Work order: Reproduce the listing verbatim.

Stored data:
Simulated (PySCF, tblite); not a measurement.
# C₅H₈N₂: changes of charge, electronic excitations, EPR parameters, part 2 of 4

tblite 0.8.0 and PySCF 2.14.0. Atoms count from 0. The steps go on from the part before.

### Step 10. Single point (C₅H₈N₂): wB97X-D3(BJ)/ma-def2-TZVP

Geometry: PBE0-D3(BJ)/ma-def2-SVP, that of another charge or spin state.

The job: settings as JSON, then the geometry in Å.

Expected answer:
Simulated (PySCF, tblite); not a measurement.
# C₅H₈N₂: changes of charge, electronic excitations, EPR parameters, part 2 of 4

tblite 0.8.0 and PySCF 2.14.0. Atoms count from 0. The steps go on from the part before.

### Step 10. Single point (C₅H₈N₂): wB97X-D3(BJ)/ma-def2-TZVP

Geometry: PBE0-D3(BJ)/ma-def2-SVP, that of another charge or spin state.

The job: settings as JSON, then the geometry in Å.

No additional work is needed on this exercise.